**WORK ORDER**. Here is the task for the records below: repeat exactly the lines from the one with "-2.18 | 4.53 |" to the one with "2.22 | 3.71 |", both included, and nothing else.

**DATA SECTION**.
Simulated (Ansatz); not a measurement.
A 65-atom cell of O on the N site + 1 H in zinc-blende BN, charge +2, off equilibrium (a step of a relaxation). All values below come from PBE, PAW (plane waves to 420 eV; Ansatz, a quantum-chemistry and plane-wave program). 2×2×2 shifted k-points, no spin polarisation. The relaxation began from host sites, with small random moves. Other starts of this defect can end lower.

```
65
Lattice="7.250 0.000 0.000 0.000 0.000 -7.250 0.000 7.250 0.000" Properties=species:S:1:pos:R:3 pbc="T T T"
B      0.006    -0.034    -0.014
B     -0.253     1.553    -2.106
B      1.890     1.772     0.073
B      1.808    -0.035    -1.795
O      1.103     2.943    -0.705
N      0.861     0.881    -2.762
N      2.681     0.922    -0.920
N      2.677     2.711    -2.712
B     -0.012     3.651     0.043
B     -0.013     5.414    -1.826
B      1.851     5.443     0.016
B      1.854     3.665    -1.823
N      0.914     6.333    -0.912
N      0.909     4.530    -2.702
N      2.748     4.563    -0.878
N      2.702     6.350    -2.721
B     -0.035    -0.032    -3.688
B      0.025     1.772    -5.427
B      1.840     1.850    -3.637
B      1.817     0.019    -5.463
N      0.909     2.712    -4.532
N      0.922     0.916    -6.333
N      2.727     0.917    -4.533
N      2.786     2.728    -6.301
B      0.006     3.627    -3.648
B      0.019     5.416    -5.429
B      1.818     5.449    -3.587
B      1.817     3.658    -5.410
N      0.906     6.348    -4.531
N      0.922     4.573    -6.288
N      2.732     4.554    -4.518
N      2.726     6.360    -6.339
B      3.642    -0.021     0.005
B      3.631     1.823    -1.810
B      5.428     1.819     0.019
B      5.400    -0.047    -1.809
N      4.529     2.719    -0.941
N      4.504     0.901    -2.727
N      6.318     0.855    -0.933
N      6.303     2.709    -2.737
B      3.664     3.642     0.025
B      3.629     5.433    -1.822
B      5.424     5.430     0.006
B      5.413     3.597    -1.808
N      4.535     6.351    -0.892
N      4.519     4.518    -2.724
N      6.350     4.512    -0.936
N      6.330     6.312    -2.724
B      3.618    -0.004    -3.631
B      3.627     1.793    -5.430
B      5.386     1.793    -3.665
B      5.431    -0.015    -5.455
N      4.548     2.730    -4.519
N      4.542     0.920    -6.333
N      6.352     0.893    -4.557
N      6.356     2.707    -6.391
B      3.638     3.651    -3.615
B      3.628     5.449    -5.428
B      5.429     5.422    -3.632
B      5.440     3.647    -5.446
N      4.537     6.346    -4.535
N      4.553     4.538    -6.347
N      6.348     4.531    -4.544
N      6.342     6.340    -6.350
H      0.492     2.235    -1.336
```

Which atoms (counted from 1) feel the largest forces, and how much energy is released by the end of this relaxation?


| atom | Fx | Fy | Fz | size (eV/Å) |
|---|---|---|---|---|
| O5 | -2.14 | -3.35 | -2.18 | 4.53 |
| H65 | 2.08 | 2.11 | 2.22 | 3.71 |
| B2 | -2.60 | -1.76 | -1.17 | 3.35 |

**RESPONSE BOX**.
| O5 | -2.14 | -3.35 | -2.18 | 4.53 |
| H65 | 2.08 | 2.11 | 2.22 | 3.71 |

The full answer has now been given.